>>>>>

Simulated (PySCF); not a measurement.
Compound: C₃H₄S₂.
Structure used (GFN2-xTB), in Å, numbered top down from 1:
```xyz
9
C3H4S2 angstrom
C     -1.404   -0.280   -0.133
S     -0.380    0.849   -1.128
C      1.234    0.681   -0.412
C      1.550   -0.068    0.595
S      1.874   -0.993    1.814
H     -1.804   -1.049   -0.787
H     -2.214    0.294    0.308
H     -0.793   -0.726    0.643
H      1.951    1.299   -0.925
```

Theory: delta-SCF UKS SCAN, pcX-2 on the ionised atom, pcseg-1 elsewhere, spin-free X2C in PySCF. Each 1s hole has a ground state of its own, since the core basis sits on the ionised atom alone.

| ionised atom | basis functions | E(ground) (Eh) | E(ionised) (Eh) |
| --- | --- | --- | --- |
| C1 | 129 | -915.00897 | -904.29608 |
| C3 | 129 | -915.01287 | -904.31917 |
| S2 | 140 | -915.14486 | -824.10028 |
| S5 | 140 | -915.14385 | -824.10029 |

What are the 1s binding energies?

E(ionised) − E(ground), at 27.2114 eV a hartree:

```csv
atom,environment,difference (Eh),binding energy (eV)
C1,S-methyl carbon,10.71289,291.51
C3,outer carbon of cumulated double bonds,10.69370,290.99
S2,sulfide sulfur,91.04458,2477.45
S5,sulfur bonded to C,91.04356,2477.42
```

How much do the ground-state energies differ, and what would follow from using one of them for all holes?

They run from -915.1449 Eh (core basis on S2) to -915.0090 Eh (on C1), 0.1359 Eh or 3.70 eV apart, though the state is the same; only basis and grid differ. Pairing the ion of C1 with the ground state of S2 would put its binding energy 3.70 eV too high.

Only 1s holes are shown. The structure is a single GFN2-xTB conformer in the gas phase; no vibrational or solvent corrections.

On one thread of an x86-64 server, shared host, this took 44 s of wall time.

<<<<<

When you retype the data above, start at its first line, stop after the line containing "Only 1s holes", and leave out everything else.

Simulated (PySCF); not a measurement.
Compound: C₃H₄S₂.
Structure used (GFN2-xTB), in Å, numbered top down from 1:
```xyz
9
C3H4S2 angstrom
C     -1.404   -0.280   -0.133
S     -0.380    0.849   -1.128
C      1.234    0.681   -0.412
C      1.550   -0.068    0.595
S      1.874   -0.993    1.814
H     -1.804   -1.049   -0.787
H     -2.214    0.294    0.308
H     -0.793   -0.726    0.643
H      1.951    1.299   -0.925
```

Theory: delta-SCF UKS SCAN, pcX-2 on the ionised atom, pcseg-1 elsewhere, spin-free X2C in PySCF. Each 1s hole has a ground state of its own, since the core basis sits on the ionised atom alone.

| ionised atom | basis functions | E(ground) (Eh) | E(ionised) (Eh) |
| --- | --- | --- | --- |
| C1 | 129 | -915.00897 | -904.29608 |
| C3 | 129 | -915.01287 | -904.31917 |
| S2 | 140 | -915.14486 | -824.10028 |
| S5 | 140 | -915.14385 | -824.10029 |

What are the 1s binding energies?

E(ionised) − E(ground), at 27.2114 eV a hartree:

```csv
atom,environment,difference (Eh),binding energy (eV)
C1,S-methyl carbon,10.71289,291.51
C3,outer carbon of cumulated double bonds,10.69370,290.99
S2,sulfide sulfur,91.04458,2477.45
S5,sulfur bonded to C,91.04356,2477.42
```

How much do the ground-state energies differ, and what would follow from using one of them for all holes?

They run from -915.1449 Eh (core basis on S2) to -915.0090 Eh (on C1), 0.1359 Eh or 3.70 eV apart, though the state is the same; only basis and grid differ. Pairing the ion of C1 with the ground state of S2 would put its binding energy 3.70 eV too high.

Only 1s holes are shown. The structure is a single GFN2-xTB conformer in the gas phase; no vibrational or solvent corrections.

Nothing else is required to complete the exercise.